▶ **WORK INSTRUCTION**
Copy the records below word for word, leaving out nothing.

[PROVIDED MATERIAL — start]

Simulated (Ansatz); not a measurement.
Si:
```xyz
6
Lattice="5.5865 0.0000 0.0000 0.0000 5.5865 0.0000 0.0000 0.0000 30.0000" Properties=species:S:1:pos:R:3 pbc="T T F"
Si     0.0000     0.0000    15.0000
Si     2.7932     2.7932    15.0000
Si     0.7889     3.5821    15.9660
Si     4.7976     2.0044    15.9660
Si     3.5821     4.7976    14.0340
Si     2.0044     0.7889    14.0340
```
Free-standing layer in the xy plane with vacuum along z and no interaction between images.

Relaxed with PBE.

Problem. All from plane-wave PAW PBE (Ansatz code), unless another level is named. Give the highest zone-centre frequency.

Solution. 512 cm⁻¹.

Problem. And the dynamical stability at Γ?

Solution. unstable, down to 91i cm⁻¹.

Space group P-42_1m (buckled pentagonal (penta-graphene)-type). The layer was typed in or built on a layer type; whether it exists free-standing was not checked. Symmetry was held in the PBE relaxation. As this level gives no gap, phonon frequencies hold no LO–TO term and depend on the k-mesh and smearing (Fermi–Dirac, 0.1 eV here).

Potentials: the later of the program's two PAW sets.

[PROVIDED MATERIAL — finish]

▶ **WRITTEN ANSWER**
Simulated (Ansatz); not a measurement.
Si:
```xyz
6
Lattice="5.5865 0.0000 0.0000 0.0000 5.5865 0.0000 0.0000 0.0000 30.0000" Properties=species:S:1:pos:R:3 pbc="T T F"
Si     0.0000     0.0000    15.0000
Si     2.7932     2.7932    15.0000
Si     0.7889     3.5821    15.9660
Si     4.7976     2.0044    15.9660
Si     3.5821     4.7976    14.0340
Si     2.0044     0.7889    14.0340
```
Free-standing layer in the xy plane with vacuum along z and no interaction between images.

Relaxed with PBE.

Problem. All from plane-wave PAW PBE (Ansatz code), unless another level is named. Give the highest zone-centre frequency.

Solution. 512 cm⁻¹.

Problem. And the dynamical stability at Γ?

Solution. unstable, down to 91i cm⁻¹.

Space group P-42_1m (buckled pentagonal (penta-graphene)-type). The layer was typed in or built on a layer type; whether it exists free-standing was not checked. Symmetry was held in the PBE relaxation. As this level gives no gap, phonon frequencies hold no LO–TO term and depend on the k-mesh and smearing (Fermi–Dirac, 0.1 eV here).

Potentials: the later of the program's two PAW sets.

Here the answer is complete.